Start of Entries supplied

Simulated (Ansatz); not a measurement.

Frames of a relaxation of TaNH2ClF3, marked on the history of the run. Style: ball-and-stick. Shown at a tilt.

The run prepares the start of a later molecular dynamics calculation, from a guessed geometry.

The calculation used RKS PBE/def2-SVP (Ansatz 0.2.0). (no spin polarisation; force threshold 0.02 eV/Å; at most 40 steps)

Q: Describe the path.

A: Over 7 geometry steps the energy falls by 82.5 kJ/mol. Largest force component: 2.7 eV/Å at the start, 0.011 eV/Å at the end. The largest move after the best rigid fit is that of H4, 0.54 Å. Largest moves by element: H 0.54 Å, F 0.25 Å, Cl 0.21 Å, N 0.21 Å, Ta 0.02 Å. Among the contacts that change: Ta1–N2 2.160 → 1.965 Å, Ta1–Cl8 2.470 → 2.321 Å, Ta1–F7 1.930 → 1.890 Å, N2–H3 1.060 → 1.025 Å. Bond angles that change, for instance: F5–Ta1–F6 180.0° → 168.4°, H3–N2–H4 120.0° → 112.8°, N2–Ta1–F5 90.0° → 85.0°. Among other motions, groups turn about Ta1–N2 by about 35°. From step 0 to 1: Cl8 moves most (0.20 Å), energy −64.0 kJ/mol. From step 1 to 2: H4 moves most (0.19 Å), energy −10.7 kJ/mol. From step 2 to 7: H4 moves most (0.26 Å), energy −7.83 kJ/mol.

End of Entries supplied

Work task. Every entry in the data should be returned exactly.

Your solution.
Simulated (Ansatz); not a measurement.

Frames of a relaxation of TaNH2ClF3, marked on the history of the run. Style: ball-and-stick. Shown at a tilt.

The run prepares the start of a later molecular dynamics calculation, from a guessed geometry.

The calculation used RKS PBE/def2-SVP (Ansatz 0.2.0). (no spin polarisation; force threshold 0.02 eV/Å; at most 40 steps)

Q: Describe the path.

A: Over 7 geometry steps the energy falls by 82.5 kJ/mol. Largest force component: 2.7 eV/Å at the start, 0.011 eV/Å at the end. The largest move after the best rigid fit is that of H4, 0.54 Å. Largest moves by element: H 0.54 Å, F 0.25 Å, Cl 0.21 Å, N 0.21 Å, Ta 0.02 Å. Among the contacts that change: Ta1–N2 2.160 → 1.965 Å, Ta1–Cl8 2.470 → 2.321 Å, Ta1–F7 1.930 → 1.890 Å, N2–H3 1.060 → 1.025 Å. Bond angles that change, for instance: F5–Ta1–F6 180.0° → 168.4°, H3–N2–H4 120.0° → 112.8°, N2–Ta1–F5 90.0° → 85.0°. Among other motions, groups turn about Ta1–N2 by about 35°. From step 0 to 1: Cl8 moves most (0.20 Å), energy −64.0 kJ/mol. From step 1 to 2: H4 moves most (0.19 Å), energy −10.7 kJ/mol. From step 2 to 7: H4 moves most (0.26 Å), energy −7.83 kJ/mol.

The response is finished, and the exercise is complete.